> ACTION ITEM
Reproduce each line from the first in the data through the line that contains "# Ti8O23NSr8, PBE: a" exactly; give nothing else.

> STUDY MATERIAL
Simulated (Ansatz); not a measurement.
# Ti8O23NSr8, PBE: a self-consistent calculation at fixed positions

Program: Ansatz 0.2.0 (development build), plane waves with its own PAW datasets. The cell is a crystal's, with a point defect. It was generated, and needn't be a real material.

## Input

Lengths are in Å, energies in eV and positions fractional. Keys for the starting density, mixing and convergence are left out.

> EXERCISE OUTPUT
Simulated (Ansatz); not a measurement.
# Ti8O23NSr8, PBE: a self-consistent calculation at fixed positions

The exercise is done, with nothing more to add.